§ ENTRIES SUPPLIED:
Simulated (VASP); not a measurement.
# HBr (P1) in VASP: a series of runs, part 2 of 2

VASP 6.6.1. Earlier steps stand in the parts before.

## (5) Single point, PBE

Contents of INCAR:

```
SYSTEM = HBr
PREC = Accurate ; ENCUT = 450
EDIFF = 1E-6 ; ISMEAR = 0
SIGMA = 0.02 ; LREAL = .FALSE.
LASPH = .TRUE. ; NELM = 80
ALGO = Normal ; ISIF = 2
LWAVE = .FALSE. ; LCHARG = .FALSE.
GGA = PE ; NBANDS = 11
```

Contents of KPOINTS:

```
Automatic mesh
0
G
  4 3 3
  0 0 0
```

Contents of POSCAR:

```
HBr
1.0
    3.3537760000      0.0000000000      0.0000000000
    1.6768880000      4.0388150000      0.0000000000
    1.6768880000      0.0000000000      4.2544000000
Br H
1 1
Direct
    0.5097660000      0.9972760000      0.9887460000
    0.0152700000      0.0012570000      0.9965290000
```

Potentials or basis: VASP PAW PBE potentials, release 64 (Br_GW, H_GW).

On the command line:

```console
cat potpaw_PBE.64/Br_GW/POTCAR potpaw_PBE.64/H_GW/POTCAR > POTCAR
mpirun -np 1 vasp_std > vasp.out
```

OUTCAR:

§ REQUIREMENT: Write every record out again exactly.

§ WORKED SOLUTION:
Simulated (VASP); not a measurement.
# HBr (P1) in VASP: a series of runs, part 2 of 2

VASP 6.6.1. Earlier steps stand in the parts before.

## (5) Single point, PBE

Contents of INCAR:

```
SYSTEM = HBr
PREC = Accurate ; ENCUT = 450
EDIFF = 1E-6 ; ISMEAR = 0
SIGMA = 0.02 ; LREAL = .FALSE.
LASPH = .TRUE. ; NELM = 80
ALGO = Normal ; ISIF = 2
LWAVE = .FALSE. ; LCHARG = .FALSE.
GGA = PE ; NBANDS = 11
```

Contents of KPOINTS:

```
Automatic mesh
0
G
  4 3 3
  0 0 0
```

Contents of POSCAR:

```
HBr
1.0
    3.3537760000      0.0000000000      0.0000000000
    1.6768880000      4.0388150000      0.0000000000
    1.6768880000      0.0000000000      4.2544000000
Br H
1 1
Direct
    0.5097660000      0.9972760000      0.9887460000
    0.0152700000      0.0012570000      0.9965290000
```

Potentials or basis: VASP PAW PBE potentials, release 64 (Br_GW, H_GW).

On the command line:

```console
cat potpaw_PBE.64/Br_GW/POTCAR potpaw_PBE.64/H_GW/POTCAR > POTCAR
mpirun -np 1 vasp_std > vasp.out
```

OUTCAR:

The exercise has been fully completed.